++++++++++

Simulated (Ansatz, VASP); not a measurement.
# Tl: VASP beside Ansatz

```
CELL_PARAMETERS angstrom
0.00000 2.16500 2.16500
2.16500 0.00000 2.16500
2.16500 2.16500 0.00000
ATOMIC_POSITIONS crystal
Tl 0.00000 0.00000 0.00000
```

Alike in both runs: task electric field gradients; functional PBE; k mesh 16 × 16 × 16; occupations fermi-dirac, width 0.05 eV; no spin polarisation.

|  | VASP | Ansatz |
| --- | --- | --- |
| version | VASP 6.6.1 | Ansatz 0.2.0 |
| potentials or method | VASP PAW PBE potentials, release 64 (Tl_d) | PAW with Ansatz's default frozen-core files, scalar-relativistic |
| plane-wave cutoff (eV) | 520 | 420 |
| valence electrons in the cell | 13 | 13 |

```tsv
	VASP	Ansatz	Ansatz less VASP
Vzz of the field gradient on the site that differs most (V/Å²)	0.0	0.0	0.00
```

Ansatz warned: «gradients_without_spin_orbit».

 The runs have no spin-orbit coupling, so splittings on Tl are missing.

++++++++++

Work order:
Give the listing again. Leave every word as it stands.

Written solution:
Simulated (Ansatz, VASP); not a measurement.
# Tl: VASP beside Ansatz

```
CELL_PARAMETERS angstrom
0.00000 2.16500 2.16500
2.16500 0.00000 2.16500
2.16500 2.16500 0.00000
ATOMIC_POSITIONS crystal
Tl 0.00000 0.00000 0.00000
```

Alike in both runs: task electric field gradients; functional PBE; k mesh 16 × 16 × 16; occupations fermi-dirac, width 0.05 eV; no spin polarisation.

|  | VASP | Ansatz |
| --- | --- | --- |
| version | VASP 6.6.1 | Ansatz 0.2.0 |
| potentials or method | VASP PAW PBE potentials, release 64 (Tl_d) | PAW with Ansatz's default frozen-core files, scalar-relativistic |
| plane-wave cutoff (eV) | 520 | 420 |
| valence electrons in the cell | 13 | 13 |

```tsv
	VASP	Ansatz	Ansatz less VASP
Vzz of the field gradient on the site that differs most (V/Å²)	0.0	0.0	0.00
```

Ansatz warned: «gradients_without_spin_orbit».

 The runs have no spin-orbit coupling, so splittings on Tl are missing.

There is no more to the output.